BEGIN SOURCE MATERIAL

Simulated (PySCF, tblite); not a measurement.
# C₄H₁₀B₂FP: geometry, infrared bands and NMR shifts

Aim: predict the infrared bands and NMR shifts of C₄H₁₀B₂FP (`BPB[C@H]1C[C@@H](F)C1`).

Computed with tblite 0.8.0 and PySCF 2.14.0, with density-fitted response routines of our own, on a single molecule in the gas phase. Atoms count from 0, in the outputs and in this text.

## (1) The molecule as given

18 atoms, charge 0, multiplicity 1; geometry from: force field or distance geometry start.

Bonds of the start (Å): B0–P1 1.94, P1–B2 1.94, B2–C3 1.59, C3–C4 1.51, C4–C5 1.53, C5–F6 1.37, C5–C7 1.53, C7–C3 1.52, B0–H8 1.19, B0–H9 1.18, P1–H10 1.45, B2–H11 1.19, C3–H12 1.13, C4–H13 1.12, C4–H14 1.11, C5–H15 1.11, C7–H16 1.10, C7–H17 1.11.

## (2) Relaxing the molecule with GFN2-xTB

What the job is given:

END SOURCE MATERIAL

▶ **REQUIRED ACTION**
Could you return the complete listing, word for word?

▶ **EXERCISE RESPONSE**
Simulated (PySCF, tblite); not a measurement.
# C₄H₁₀B₂FP: geometry, infrared bands and NMR shifts

Aim: predict the infrared bands and NMR shifts of C₄H₁₀B₂FP (`BPB[C@H]1C[C@@H](F)C1`).

Computed with tblite 0.8.0 and PySCF 2.14.0, with density-fitted response routines of our own, on a single molecule in the gas phase. Atoms count from 0, in the outputs and in this text.

## (1) The molecule as given

18 atoms, charge 0, multiplicity 1; geometry from: force field or distance geometry start.

Bonds of the start (Å): B0–P1 1.94, P1–B2 1.94, B2–C3 1.59, C3–C4 1.51, C4–C5 1.53, C5–F6 1.37, C5–C7 1.53, C7–C3 1.52, B0–H8 1.19, B0–H9 1.18, P1–H10 1.45, B2–H11 1.19, C3–H12 1.13, C4–H13 1.12, C4–H14 1.11, C5–H15 1.11, C7–H16 1.10, C7–H17 1.11.

## (2) Relaxing the molecule with GFN2-xTB

What the job is given:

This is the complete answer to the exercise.